Recorded information:
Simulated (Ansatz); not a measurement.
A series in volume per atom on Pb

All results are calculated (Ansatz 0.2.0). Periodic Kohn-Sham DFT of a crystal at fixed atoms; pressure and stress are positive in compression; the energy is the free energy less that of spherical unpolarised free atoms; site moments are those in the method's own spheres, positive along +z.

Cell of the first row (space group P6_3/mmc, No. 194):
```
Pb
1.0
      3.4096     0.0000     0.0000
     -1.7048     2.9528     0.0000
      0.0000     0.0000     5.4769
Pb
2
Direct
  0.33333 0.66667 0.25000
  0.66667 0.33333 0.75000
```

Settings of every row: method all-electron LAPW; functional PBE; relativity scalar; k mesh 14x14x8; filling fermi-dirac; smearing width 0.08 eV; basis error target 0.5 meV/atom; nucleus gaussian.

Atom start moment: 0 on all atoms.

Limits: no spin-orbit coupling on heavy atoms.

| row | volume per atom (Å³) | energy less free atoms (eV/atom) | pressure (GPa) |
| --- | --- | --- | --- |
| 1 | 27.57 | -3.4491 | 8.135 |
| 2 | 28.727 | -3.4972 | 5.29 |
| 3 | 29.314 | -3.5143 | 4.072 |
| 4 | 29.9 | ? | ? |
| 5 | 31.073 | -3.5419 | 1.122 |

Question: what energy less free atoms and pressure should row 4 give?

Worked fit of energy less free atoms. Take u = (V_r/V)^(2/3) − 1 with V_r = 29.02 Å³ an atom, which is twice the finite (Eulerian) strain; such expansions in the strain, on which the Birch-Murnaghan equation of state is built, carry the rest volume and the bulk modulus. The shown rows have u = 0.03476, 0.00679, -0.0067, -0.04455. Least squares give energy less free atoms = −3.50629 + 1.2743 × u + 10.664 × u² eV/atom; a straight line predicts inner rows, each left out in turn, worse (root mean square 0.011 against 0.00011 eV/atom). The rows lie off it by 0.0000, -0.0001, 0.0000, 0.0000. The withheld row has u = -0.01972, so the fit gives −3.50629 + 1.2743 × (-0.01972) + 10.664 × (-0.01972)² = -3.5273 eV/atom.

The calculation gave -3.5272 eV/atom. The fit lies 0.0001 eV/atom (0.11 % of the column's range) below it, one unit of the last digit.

Brief: Copy the lines above exactly, beginning at the line that has "All results are" and stopping after the line that has "Question: what energy", and omit the rest.

Response area:
All results are calculated (Ansatz 0.2.0). Periodic Kohn-Sham DFT of a crystal at fixed atoms; pressure and stress are positive in compression; the energy is the free energy less that of spherical unpolarised free atoms; site moments are those in the method's own spheres, positive along +z.

Cell of the first row (space group P6_3/mmc, No. 194):
```
Pb
1.0
      3.4096     0.0000     0.0000
     -1.7048     2.9528     0.0000
      0.0000     0.0000     5.4769
Pb
2
Direct
  0.33333 0.66667 0.25000
  0.66667 0.33333 0.75000
```

Settings of every row: method all-electron LAPW; functional PBE; relativity scalar; k mesh 14x14x8; filling fermi-dirac; smearing width 0.08 eV; basis error target 0.5 meV/atom; nucleus gaussian.

Atom start moment: 0 on all atoms.

Limits: no spin-orbit coupling on heavy atoms.

| row | volume per atom (Å³) | energy less free atoms (eV/atom) | pressure (GPa) |
| --- | --- | --- | --- |
| 1 | 27.57 | -3.4491 | 8.135 |
| 2 | 28.727 | -3.4972 | 5.29 |
| 3 | 29.314 | -3.5143 | 4.072 |
| 4 | 29.9 | ? | ? |
| 5 | 31.073 | -3.5419 | 1.122 |

Question: what energy less free atoms and pressure should row 4 give?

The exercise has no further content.